Work item ::
What is needed is a verbatim copy of each record below.

Data section ::
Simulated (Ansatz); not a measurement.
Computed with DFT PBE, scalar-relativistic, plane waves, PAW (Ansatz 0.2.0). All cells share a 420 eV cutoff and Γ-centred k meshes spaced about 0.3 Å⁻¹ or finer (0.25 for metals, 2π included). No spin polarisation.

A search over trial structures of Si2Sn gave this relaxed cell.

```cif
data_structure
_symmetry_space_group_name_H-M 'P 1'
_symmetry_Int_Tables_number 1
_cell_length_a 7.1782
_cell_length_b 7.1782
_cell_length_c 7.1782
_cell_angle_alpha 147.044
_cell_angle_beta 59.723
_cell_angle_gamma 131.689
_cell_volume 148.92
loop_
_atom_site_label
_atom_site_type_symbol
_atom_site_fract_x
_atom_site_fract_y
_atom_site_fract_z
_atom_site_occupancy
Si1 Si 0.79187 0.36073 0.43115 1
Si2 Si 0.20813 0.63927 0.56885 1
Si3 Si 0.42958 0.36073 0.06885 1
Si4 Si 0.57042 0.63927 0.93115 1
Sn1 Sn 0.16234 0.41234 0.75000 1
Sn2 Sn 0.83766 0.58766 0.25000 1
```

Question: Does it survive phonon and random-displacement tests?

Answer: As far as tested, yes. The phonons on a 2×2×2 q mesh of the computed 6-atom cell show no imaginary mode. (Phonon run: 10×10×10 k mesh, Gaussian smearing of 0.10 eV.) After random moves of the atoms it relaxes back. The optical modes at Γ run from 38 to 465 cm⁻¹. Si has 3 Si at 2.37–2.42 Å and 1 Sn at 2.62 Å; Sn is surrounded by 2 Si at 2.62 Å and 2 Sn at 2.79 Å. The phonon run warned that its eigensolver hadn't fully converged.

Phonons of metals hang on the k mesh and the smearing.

Exercise response ::
Simulated (Ansatz); not a measurement.
Computed with DFT PBE, scalar-relativistic, plane waves, PAW (Ansatz 0.2.0). All cells share a 420 eV cutoff and Γ-centred k meshes spaced about 0.3 Å⁻¹ or finer (0.25 for metals, 2π included). No spin polarisation.

A search over trial structures of Si2Sn gave this relaxed cell.

```cif
data_structure
_symmetry_space_group_name_H-M 'P 1'
_symmetry_Int_Tables_number 1
_cell_length_a 7.1782
_cell_length_b 7.1782
_cell_length_c 7.1782
_cell_angle_alpha 147.044
_cell_angle_beta 59.723
_cell_angle_gamma 131.689
_cell_volume 148.92
loop_
_atom_site_label
_atom_site_type_symbol
_atom_site_fract_x
_atom_site_fract_y
_atom_site_fract_z
_atom_site_occupancy
Si1 Si 0.79187 0.36073 0.43115 1
Si2 Si 0.20813 0.63927 0.56885 1
Si3 Si 0.42958 0.36073 0.06885 1
Si4 Si 0.57042 0.63927 0.93115 1
Sn1 Sn 0.16234 0.41234 0.75000 1
Sn2 Sn 0.83766 0.58766 0.25000 1
```

Question: Does it survive phonon and random-displacement tests?

Answer: As far as tested, yes. The phonons on a 2×2×2 q mesh of the computed 6-atom cell show no imaginary mode. (Phonon run: 10×10×10 k mesh, Gaussian smearing of 0.10 eV.) After random moves of the atoms it relaxes back. The optical modes at Γ run from 38 to 465 cm⁻¹. Si has 3 Si at 2.37–2.42 Å and 1 Sn at 2.62 Å; Sn is surrounded by 2 Si at 2.62 Å and 2 Sn at 2.79 Å. The phonon run warned that its eigensolver hadn't fully converged.

Phonons of metals hang on the k mesh and the smearing.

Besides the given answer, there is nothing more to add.